## Task item:
Print every line of the listing below, starting with the line that holds "So far, transmission" and going on through the line that holds "This step: PBE", both included, and print nothing else.

## Given information:
= = =

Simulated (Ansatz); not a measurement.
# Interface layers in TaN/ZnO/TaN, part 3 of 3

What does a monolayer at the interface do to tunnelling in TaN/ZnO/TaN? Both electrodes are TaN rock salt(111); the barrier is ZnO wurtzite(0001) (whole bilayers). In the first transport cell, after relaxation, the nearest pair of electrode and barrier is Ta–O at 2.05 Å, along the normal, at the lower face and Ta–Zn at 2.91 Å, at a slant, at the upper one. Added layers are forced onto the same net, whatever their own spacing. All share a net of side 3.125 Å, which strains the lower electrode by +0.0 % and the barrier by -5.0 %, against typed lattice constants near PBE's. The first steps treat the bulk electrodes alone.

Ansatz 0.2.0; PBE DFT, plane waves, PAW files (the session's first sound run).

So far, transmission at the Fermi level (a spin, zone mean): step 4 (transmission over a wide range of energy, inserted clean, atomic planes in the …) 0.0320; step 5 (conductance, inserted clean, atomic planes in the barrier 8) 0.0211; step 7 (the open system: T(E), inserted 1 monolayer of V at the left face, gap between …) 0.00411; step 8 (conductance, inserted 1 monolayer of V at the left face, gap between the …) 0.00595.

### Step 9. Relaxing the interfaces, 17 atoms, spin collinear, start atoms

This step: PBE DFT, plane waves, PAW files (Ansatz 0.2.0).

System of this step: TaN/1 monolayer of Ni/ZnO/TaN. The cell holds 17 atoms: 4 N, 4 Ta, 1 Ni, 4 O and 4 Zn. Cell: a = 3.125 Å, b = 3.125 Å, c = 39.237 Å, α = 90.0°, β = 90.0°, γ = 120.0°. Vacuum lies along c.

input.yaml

= = =

## Task solution:
So far, transmission at the Fermi level (a spin, zone mean): step 4 (transmission over a wide range of energy, inserted clean, atomic planes in the …) 0.0320; step 5 (conductance, inserted clean, atomic planes in the barrier 8) 0.0211; step 7 (the open system: T(E), inserted 1 monolayer of V at the left face, gap between …) 0.00411; step 8 (conductance, inserted 1 monolayer of V at the left face, gap between the …) 0.00595.

### Step 9. Relaxing the interfaces, 17 atoms, spin collinear, start atoms

This step: PBE DFT, plane waves, PAW files (Ansatz 0.2.0).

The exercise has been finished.